• _Work instruction_
First find the line with "- κ = 5 × 0.5567" in the entries below, then set down exactly every line through the line with "Problem. Which order", that line included.

[Opening Source information section]

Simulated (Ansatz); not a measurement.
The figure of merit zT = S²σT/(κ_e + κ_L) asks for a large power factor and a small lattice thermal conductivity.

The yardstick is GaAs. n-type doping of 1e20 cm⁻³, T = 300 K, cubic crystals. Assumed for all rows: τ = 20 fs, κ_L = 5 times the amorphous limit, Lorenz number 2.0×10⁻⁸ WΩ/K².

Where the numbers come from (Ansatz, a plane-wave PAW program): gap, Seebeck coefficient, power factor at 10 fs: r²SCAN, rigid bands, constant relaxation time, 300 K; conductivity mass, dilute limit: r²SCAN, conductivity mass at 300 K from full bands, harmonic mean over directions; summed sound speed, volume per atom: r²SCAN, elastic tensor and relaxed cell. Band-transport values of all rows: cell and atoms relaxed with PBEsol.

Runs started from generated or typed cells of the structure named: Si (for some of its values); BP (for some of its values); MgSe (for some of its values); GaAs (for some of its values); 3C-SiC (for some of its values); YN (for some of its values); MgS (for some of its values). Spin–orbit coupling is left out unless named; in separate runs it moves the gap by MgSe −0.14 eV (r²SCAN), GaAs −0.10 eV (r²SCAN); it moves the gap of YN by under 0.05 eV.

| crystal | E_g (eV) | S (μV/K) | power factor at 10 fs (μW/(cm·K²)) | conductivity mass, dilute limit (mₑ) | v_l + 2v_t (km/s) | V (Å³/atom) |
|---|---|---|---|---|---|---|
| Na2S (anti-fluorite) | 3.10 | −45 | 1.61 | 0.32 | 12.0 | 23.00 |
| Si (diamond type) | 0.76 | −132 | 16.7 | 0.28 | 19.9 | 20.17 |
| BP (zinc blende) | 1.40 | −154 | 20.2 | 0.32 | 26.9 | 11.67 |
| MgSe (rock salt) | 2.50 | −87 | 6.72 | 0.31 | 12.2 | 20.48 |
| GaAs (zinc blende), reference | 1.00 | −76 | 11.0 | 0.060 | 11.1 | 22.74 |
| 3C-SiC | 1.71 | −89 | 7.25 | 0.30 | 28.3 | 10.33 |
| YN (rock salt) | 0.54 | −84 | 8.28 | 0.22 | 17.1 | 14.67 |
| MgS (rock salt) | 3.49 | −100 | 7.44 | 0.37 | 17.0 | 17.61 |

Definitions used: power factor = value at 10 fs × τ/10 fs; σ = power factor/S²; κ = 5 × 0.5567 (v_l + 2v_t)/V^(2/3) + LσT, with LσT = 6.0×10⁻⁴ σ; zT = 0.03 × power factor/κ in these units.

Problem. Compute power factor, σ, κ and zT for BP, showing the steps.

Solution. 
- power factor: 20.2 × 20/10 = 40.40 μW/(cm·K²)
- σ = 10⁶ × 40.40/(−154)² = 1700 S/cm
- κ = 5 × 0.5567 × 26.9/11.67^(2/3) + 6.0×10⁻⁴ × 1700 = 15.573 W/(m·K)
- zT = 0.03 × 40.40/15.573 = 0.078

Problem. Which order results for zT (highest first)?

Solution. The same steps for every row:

[Closing Source information section]

• _Your response_
- κ = 5 × 0.5567 × 26.9/11.67^(2/3) + 6.0×10⁻⁴ × 1700 = 15.573 W/(m·K)
- zT = 0.03 × 40.40/15.573 = 0.078

Problem. Which order results for zT (highest first)?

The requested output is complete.